Data excerpts:
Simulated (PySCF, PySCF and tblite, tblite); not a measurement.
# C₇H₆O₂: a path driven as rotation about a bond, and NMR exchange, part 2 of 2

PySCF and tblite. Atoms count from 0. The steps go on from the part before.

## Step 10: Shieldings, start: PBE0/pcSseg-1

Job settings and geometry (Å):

Work instruction: Quote all the records exactly, please, leaving none out.

Written reply:
Simulated (PySCF, PySCF and tblite, tblite); not a measurement.
# C₇H₆O₂: a path driven as rotation about a bond, and NMR exchange, part 2 of 2

PySCF and tblite. Atoms count from 0. The steps go on from the part before.

## Step 10: Shieldings, start: PBE0/pcSseg-1

Job settings and geometry (Å):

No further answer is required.